▸ TASK ITEM
Each entry is to be transcribed exactly, with nothing added or dropped.

▸ EXTRACTED RECORDS
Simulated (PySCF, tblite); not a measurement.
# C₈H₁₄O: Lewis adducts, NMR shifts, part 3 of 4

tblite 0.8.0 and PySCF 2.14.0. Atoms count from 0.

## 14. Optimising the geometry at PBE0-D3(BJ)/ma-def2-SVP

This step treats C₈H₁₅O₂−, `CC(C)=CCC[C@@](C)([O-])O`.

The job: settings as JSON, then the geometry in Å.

▸ RESPONSE AREA
Simulated (PySCF, tblite); not a measurement.
# C₈H₁₄O: Lewis adducts, NMR shifts, part 3 of 4

tblite 0.8.0 and PySCF 2.14.0. Atoms count from 0.

## 14. Optimising the geometry at PBE0-D3(BJ)/ma-def2-SVP

This step treats C₈H₁₅O₂−, `CC(C)=CCC[C@@](C)([O-])O`.

The job: settings as JSON, then the geometry in Å.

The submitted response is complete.